* _Activity_
Below are entries; output exactly the lines from the one with "### 1. The sheets" to the one with "One band crosses the", both included, and nothing else.

* _Records provided_
##########
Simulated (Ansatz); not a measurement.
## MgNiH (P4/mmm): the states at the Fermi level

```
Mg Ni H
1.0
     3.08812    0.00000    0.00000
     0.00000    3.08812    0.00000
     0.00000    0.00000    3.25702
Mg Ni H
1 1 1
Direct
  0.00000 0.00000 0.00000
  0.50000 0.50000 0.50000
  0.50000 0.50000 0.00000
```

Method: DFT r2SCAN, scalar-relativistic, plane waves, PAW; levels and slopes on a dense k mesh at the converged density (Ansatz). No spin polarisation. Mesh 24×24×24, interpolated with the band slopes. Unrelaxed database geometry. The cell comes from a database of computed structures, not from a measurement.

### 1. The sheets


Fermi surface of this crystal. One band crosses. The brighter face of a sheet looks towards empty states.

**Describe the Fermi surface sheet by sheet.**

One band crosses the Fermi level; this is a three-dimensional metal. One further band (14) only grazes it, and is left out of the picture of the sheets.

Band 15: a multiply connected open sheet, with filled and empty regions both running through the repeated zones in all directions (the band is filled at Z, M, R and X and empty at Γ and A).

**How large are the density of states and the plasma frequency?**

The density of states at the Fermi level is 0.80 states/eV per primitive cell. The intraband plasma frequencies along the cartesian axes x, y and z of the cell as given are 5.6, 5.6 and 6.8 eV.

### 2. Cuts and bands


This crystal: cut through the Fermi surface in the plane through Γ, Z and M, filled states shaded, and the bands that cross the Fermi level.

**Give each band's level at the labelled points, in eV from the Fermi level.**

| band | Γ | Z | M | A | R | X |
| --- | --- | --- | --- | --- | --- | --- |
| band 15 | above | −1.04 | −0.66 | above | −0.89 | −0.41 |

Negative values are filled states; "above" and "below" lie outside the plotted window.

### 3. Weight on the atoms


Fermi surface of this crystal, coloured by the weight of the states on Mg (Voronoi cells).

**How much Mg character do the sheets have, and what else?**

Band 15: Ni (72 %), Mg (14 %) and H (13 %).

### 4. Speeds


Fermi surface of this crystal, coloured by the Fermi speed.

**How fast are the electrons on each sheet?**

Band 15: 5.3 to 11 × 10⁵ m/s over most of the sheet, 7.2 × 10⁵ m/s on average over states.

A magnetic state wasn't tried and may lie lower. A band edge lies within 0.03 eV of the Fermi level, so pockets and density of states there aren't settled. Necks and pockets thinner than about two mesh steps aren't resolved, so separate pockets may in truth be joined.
##########

* _Exercise output_
### 1. The sheets


Fermi surface of this crystal. One band crosses. The brighter face of a sheet looks towards empty states.

**Describe the Fermi surface sheet by sheet.**

One band crosses the Fermi level; this is a three-dimensional metal. One further band (14) only grazes it, and is left out of the picture of the sheets.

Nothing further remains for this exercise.